* **INFORMATION SHOWN**
Start of Block

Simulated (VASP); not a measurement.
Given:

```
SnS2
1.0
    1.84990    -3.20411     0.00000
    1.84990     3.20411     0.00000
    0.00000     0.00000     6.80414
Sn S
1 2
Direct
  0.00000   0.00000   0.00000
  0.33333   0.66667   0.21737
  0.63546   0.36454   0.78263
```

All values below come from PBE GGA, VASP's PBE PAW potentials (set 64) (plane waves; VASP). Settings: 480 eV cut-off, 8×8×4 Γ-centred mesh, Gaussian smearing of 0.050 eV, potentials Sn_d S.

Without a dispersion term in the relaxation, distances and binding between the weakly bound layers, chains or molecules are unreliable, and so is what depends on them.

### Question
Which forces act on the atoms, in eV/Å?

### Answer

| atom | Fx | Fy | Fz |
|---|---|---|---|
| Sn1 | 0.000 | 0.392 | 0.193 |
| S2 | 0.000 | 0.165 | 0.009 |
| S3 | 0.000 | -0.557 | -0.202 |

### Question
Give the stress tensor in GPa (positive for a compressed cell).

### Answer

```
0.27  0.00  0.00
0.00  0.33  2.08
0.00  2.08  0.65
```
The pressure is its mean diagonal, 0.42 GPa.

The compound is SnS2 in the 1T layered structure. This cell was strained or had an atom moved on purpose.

End of Block

Please give an exact restatement of only the lines from the beginning of the material above to the line with "The pressure is its mean diagonal, 0.42 GPa.", inclusive.

Simulated (VASP); not a measurement.
Given:

```
SnS2
1.0
    1.84990    -3.20411     0.00000
    1.84990     3.20411     0.00000
    0.00000     0.00000     6.80414
Sn S
1 2
Direct
  0.00000   0.00000   0.00000
  0.33333   0.66667   0.21737
  0.63546   0.36454   0.78263
```

All values below come from PBE GGA, VASP's PBE PAW potentials (set 64) (plane waves; VASP). Settings: 480 eV cut-off, 8×8×4 Γ-centred mesh, Gaussian smearing of 0.050 eV, potentials Sn_d S.

Without a dispersion term in the relaxation, distances and binding between the weakly bound layers, chains or molecules are unreliable, and so is what depends on them.

### Question
Which forces act on the atoms, in eV/Å?

### Answer

| atom | Fx | Fy | Fz |
|---|---|---|---|
| Sn1 | 0.000 | 0.392 | 0.193 |
| S2 | 0.000 | 0.165 | 0.009 |
| S3 | 0.000 | -0.557 | -0.202 |

### Question
Give the stress tensor in GPa (positive for a compressed cell).

### Answer

```
0.27  0.00  0.00
0.00  0.33  2.08
0.00  2.08  0.65
```
The pressure is its mean diagonal, 0.42 GPa.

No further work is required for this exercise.